Print the listing below from its opening line through the line holding "### 1. The structure", both ends included.

─── Given information

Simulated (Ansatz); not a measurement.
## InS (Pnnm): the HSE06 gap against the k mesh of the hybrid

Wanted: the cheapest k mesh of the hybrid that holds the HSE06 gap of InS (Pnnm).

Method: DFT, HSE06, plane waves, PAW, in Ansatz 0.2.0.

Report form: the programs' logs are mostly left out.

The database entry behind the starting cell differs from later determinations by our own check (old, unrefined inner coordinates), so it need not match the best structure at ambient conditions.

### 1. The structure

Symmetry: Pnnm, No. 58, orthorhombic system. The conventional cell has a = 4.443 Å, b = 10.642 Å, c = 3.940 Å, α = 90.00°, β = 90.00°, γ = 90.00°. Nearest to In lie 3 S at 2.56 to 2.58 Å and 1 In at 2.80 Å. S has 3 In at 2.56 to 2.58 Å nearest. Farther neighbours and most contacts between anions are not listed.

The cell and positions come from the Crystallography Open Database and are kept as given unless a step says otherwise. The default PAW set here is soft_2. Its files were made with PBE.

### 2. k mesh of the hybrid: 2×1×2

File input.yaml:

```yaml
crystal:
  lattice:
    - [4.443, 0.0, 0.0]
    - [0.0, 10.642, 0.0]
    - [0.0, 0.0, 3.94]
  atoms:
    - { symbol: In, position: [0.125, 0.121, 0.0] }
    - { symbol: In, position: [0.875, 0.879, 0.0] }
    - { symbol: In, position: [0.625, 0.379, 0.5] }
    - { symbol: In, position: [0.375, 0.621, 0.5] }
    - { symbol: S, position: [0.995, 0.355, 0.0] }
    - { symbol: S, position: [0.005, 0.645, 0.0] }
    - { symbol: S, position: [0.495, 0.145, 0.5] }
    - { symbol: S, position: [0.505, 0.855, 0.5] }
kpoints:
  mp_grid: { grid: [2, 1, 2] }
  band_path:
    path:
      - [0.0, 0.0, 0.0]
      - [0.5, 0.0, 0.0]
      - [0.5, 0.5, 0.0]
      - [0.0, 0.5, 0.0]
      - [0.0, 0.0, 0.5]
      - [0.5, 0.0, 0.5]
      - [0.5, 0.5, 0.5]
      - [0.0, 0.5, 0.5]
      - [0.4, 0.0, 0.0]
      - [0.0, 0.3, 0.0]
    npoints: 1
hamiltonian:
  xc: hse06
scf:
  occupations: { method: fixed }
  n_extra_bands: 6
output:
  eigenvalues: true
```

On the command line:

──────

## Exercise answer
Simulated (Ansatz); not a measurement.
## InS (Pnnm): the HSE06 gap against the k mesh of the hybrid

Wanted: the cheapest k mesh of the hybrid that holds the HSE06 gap of InS (Pnnm).

Method: DFT, HSE06, plane waves, PAW, in Ansatz 0.2.0.

Report form: the programs' logs are mostly left out.

The database entry behind the starting cell differs from later determinations by our own check (old, unrefined inner coordinates), so it need not match the best structure at ambient conditions.

### 1. The structure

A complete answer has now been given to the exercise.